### DATASET

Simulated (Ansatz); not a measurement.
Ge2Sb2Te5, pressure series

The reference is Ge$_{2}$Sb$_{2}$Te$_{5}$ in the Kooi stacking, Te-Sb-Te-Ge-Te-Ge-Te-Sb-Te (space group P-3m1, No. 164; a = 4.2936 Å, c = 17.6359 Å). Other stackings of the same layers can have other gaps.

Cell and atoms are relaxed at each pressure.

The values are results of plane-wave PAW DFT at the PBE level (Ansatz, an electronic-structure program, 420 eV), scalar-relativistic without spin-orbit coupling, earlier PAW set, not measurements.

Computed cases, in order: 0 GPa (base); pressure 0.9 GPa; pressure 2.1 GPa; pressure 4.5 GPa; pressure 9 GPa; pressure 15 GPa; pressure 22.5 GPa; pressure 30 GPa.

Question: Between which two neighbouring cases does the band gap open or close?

######

- **WORK TASK**: Your task is an exact transcription of every line above.

- **RESULT**:
Simulated (Ansatz); not a measurement.
Ge2Sb2Te5, pressure series

The reference is Ge$_{2}$Sb$_{2}$Te$_{5}$ in the Kooi stacking, Te-Sb-Te-Ge-Te-Ge-Te-Sb-Te (space group P-3m1, No. 164; a = 4.2936 Å, c = 17.6359 Å). Other stackings of the same layers can have other gaps.

Cell and atoms are relaxed at each pressure.

The values are results of plane-wave PAW DFT at the PBE level (Ansatz, an electronic-structure program, 420 eV), scalar-relativistic without spin-orbit coupling, earlier PAW set, not measurements.

Computed cases, in order: 0 GPa (base); pressure 0.9 GPa; pressure 2.1 GPa; pressure 4.5 GPa; pressure 9 GPa; pressure 15 GPa; pressure 22.5 GPa; pressure 30 GPa.

Question: Between which two neighbouring cases does the band gap open or close?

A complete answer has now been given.